WORK ORDER:
Give back all of the records underneath exactly, with no omissions.

*** DATA RECORDS ***
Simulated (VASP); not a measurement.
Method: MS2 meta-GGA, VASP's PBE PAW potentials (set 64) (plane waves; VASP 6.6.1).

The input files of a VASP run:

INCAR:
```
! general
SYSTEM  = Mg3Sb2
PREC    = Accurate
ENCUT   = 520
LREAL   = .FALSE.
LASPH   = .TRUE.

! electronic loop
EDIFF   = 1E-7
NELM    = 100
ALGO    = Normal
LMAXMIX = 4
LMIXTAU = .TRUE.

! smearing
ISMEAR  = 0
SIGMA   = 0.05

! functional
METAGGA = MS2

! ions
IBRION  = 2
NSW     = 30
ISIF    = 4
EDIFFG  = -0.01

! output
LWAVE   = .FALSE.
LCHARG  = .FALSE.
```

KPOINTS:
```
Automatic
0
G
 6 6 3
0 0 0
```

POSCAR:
*** End of DATA RECORDS ***

TASK SOLUTION:
Simulated (VASP); not a measurement.
Method: MS2 meta-GGA, VASP's PBE PAW potentials (set 64) (plane waves; VASP 6.6.1).

The input files of a VASP run:

INCAR:
```
! general
SYSTEM  = Mg3Sb2
PREC    = Accurate
ENCUT   = 520
LREAL   = .FALSE.
LASPH   = .TRUE.

! electronic loop
EDIFF   = 1E-7
NELM    = 100
ALGO    = Normal
LMAXMIX = 4
LMIXTAU = .TRUE.

! smearing
ISMEAR  = 0
SIGMA   = 0.05

! functional
METAGGA = MS2

! ions
IBRION  = 2
NSW     = 30
ISIF    = 4
EDIFFG  = -0.01

! output
LWAVE   = .FALSE.
LCHARG  = .FALSE.
```

KPOINTS:
```
Automatic
0
G
 6 6 3
0 0 0
```

POSCAR:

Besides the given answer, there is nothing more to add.